ASSIGNMENT: Write out once more the lines running from the top of the entries below to the line with "Aim: Tersoff-Hamann images", both ends included.

DATA SUPPLIED:
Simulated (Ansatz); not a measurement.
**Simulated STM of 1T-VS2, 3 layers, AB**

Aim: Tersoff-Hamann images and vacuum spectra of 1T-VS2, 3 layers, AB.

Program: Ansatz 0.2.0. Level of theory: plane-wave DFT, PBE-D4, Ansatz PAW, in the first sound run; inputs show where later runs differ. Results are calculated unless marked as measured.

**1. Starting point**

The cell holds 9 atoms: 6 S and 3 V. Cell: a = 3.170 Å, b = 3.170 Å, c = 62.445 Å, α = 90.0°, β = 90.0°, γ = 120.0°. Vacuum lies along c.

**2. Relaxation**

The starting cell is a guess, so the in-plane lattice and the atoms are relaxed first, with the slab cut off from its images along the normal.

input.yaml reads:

SOLUTION:
Simulated (Ansatz); not a measurement.
**Simulated STM of 1T-VS2, 3 layers, AB**

Aim: Tersoff-Hamann images and vacuum spectra of 1T-VS2, 3 layers, AB.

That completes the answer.